▶ _Brief_:
Please reproduce each line of the data below exactly as shown.

▶ _Given information_:
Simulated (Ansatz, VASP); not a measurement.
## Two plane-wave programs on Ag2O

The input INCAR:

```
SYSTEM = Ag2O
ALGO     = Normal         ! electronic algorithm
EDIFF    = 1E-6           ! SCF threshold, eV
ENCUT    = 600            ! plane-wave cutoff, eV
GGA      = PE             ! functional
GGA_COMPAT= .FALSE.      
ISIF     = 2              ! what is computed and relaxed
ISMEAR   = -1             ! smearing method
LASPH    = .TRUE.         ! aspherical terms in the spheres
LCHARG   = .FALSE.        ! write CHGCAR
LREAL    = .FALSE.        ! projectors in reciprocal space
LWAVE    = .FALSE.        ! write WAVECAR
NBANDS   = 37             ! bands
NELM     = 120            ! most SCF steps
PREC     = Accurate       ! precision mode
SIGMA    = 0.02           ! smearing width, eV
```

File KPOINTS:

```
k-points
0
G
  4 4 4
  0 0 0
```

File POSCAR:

▶ _Written solution_:
Simulated (Ansatz, VASP); not a measurement.
## Two plane-wave programs on Ag2O

The input INCAR:

```
SYSTEM = Ag2O
ALGO     = Normal         ! electronic algorithm
EDIFF    = 1E-6           ! SCF threshold, eV
ENCUT    = 600            ! plane-wave cutoff, eV
GGA      = PE             ! functional
GGA_COMPAT= .FALSE.      
ISIF     = 2              ! what is computed and relaxed
ISMEAR   = -1             ! smearing method
LASPH    = .TRUE.         ! aspherical terms in the spheres
LCHARG   = .FALSE.        ! write CHGCAR
LREAL    = .FALSE.        ! projectors in reciprocal space
LWAVE    = .FALSE.        ! write WAVECAR
NBANDS   = 37             ! bands
NELM     = 120            ! most SCF steps
PREC     = Accurate       ! precision mode
SIGMA    = 0.02           ! smearing width, eV
```

File KPOINTS:

```
k-points
0
G
  4 4 4
  0 0 0
```

File POSCAR:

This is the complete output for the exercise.